TASK ITEM. Below are some records. Return exactly the lines from the one with "- Occupations: methfessel-paxton, width" to the one with "Q: Estimate the wall time of this run.", and nothing else.

_ _ _ _ _

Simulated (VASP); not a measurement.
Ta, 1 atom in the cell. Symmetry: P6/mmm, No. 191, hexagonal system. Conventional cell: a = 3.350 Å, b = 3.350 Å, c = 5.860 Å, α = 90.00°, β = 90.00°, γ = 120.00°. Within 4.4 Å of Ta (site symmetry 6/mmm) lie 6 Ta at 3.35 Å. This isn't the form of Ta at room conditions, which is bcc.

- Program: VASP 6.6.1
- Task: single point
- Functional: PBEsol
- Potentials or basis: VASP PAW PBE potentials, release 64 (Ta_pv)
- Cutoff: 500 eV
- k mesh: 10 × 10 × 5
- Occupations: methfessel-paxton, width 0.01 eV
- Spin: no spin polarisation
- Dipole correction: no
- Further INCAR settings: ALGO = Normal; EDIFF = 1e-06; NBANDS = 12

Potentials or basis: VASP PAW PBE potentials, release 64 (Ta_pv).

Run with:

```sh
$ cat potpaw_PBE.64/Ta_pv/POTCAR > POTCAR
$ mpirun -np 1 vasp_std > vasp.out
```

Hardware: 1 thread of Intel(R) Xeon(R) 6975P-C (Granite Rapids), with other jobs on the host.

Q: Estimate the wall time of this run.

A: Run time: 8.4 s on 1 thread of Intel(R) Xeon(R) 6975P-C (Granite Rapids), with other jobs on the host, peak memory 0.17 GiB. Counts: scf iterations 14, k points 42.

_ _ _ _ _

ANSWER SPACE.
- Occupations: methfessel-paxton, width 0.01 eV
- Spin: no spin polarisation
- Dipole correction: no
- Further INCAR settings: ALGO = Normal; EDIFF = 1e-06; NBANDS = 12

Potentials or basis: VASP PAW PBE potentials, release 64 (Ta_pv).

Run with:

```sh
$ cat potpaw_PBE.64/Ta_pv/POTCAR > POTCAR
$ mpirun -np 1 vasp_std > vasp.out
```

Hardware: 1 thread of Intel(R) Xeon(R) 6975P-C (Granite Rapids), with other jobs on the host.

Q: Estimate the wall time of this run.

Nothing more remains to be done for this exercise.